Reproduce each record exactly, leaving nothing out.

_ _ _ _ _

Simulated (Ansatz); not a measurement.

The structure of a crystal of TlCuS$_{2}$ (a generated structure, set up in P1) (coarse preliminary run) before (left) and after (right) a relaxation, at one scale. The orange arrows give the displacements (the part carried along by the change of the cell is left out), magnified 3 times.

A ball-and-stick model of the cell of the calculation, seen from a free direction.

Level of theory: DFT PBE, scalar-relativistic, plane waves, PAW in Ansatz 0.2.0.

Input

_ _ _ _ _

# [Exercise output]
Simulated (Ansatz); not a measurement.

The structure of a crystal of TlCuS$_{2}$ (a generated structure, set up in P1) (coarse preliminary run) before (left) and after (right) a relaxation, at one scale. The orange arrows give the displacements (the part carried along by the change of the cell is left out), magnified 3 times.

A ball-and-stick model of the cell of the calculation, seen from a free direction.

Level of theory: DFT PBE, scalar-relativistic, plane waves, PAW in Ansatz 0.2.0.

Input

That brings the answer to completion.